____________________

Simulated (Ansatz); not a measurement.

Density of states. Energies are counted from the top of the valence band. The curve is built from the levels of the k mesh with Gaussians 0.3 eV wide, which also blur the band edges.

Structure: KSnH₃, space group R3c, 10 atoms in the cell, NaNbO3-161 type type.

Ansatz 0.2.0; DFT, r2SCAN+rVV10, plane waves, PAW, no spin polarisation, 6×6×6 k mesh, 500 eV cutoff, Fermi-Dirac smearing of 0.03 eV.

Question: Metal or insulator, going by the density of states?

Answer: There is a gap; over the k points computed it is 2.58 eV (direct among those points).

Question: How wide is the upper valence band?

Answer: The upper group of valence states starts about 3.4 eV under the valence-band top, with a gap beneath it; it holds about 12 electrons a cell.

____________________

* _Work instruction_
Could you transcribe the entries above word for word, from the line with "Ansatz 0.2.0; DFT, r2SCAN+rVV10, plane" down to the line with "Question: How wide is the upper valence band?", keeping both?

* _Task output_
Ansatz 0.2.0; DFT, r2SCAN+rVV10, plane waves, PAW, no spin polarisation, 6×6×6 k mesh, 500 eV cutoff, Fermi-Dirac smearing of 0.03 eV.

Question: Metal or insulator, going by the density of states?

Answer: There is a gap; over the k points computed it is 2.58 eV (direct among those points).

Question: How wide is the upper valence band?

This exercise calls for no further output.